**WORK ITEM:**
Please output the entries below without altering a single character.

**DATA LISTING:**
::::::

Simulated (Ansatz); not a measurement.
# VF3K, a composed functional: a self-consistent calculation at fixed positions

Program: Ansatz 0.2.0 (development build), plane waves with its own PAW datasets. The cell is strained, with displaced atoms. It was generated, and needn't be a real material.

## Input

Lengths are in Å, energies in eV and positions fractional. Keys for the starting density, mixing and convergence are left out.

::::::

**YOUR RESPONSE:**
Simulated (Ansatz); not a measurement.
# VF3K, a composed functional: a self-consistent calculation at fixed positions

Program: Ansatz 0.2.0 (development build), plane waves with its own PAW datasets. The cell is strained, with displaced atoms. It was generated, and needn't be a real material.

## Input

Lengths are in Å, energies in eV and positions fractional. Keys for the starting density, mixing and convergence are left out.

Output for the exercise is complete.